▶ RECORDED INFORMATION
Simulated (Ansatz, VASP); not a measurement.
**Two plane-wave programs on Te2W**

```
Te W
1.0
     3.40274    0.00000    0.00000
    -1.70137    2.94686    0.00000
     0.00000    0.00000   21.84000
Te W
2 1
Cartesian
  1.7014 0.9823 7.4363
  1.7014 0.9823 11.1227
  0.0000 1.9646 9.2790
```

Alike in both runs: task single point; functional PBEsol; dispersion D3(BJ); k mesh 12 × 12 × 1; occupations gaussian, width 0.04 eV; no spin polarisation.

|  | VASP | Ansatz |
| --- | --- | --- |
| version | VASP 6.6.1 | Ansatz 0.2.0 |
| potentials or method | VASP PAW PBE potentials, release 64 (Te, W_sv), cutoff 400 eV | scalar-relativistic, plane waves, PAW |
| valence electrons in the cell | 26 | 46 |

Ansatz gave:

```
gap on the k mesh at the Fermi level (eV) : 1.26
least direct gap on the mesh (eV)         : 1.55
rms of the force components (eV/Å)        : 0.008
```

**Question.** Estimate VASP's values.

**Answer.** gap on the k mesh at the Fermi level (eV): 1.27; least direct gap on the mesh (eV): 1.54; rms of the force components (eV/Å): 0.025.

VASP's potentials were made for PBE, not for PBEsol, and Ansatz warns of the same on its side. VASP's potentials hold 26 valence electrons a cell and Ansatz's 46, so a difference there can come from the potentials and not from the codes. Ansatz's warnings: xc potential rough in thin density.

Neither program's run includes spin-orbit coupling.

▶ BRIEF
Of the entries above, repeat exactly the lines between the line with "Ansatz 0.2.0 |" and the line with "VASP's potentials were", inclusive, and no others.

▶ ANSWER BOX
| version | VASP 6.6.1 | Ansatz 0.2.0 |
| potentials or method | VASP PAW PBE potentials, release 64 (Te, W_sv), cutoff 400 eV | scalar-relativistic, plane waves, PAW |
| valence electrons in the cell | 26 | 46 |

Ansatz gave:

```
gap on the k mesh at the Fermi level (eV) : 1.26
least direct gap on the mesh (eV)         : 1.55
rms of the force components (eV/Å)        : 0.008
```

**Question.** Estimate VASP's values.

**Answer.** gap on the k mesh at the Fermi level (eV): 1.27; least direct gap on the mesh (eV): 1.54; rms of the force components (eV/Å): 0.025.

VASP's potentials were made for PBE, not for PBEsol, and Ansatz warns of the same on its side. VASP's potentials hold 26 valence electrons a cell and Ansatz's 46, so a difference there can come from the potentials and not from the codes. Ansatz's warnings: xc potential rough in thin density.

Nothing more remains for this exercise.